**DATA TO EXAMINE:**
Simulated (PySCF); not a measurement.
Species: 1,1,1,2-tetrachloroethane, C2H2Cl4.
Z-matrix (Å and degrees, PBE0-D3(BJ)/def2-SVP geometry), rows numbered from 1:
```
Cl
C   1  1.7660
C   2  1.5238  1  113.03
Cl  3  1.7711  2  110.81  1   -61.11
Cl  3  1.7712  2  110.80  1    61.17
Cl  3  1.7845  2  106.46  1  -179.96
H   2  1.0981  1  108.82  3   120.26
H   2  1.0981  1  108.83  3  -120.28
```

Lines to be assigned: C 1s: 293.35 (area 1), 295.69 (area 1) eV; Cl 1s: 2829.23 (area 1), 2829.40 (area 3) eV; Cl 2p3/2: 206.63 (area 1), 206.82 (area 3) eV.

**BRIEF:** All lines from the records above should be copied exactly.

**WRITTEN SOLUTION:**
Simulated (PySCF); not a measurement.
Species: 1,1,1,2-tetrachloroethane, C2H2Cl4.
Z-matrix (Å and degrees, PBE0-D3(BJ)/def2-SVP geometry), rows numbered from 1:
```
Cl
C   1  1.7660
C   2  1.5238  1  113.03
Cl  3  1.7711  2  110.81  1   -61.11
Cl  3  1.7712  2  110.80  1    61.17
Cl  3  1.7845  2  106.46  1  -179.96
H   2  1.0981  1  108.82  3   120.26
H   2  1.0981  1  108.83  3  -120.28
```

Lines to be assigned: C 1s: 293.35 (area 1), 295.69 (area 1) eV; Cl 1s: 2829.23 (area 1), 2829.40 (area 3) eV; Cl 2p3/2: 206.63 (area 1), 206.82 (area 3) eV.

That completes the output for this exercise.